→ Work task: Output the data word for word. Begin at its first line and end at the line with "This run uses".

────────
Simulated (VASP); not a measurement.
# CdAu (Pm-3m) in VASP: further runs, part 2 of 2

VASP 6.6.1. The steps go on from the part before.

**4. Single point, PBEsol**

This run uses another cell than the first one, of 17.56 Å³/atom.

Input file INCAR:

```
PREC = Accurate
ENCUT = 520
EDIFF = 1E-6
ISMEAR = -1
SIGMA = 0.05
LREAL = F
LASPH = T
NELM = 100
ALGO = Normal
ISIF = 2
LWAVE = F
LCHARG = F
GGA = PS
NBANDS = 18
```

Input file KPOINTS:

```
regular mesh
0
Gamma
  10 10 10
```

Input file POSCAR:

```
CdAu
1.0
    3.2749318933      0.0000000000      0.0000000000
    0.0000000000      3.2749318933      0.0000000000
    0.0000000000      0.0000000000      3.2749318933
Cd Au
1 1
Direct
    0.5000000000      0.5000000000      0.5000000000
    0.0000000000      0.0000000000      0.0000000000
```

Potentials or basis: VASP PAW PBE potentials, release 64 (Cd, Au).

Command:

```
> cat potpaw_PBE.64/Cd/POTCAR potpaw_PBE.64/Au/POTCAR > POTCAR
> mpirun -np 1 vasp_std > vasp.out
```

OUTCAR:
────────

→ Task output:
Simulated (VASP); not a measurement.
# CdAu (Pm-3m) in VASP: further runs, part 2 of 2

VASP 6.6.1. The steps go on from the part before.

**4. Single point, PBEsol**

This run uses another cell than the first one, of 17.56 Å³/atom.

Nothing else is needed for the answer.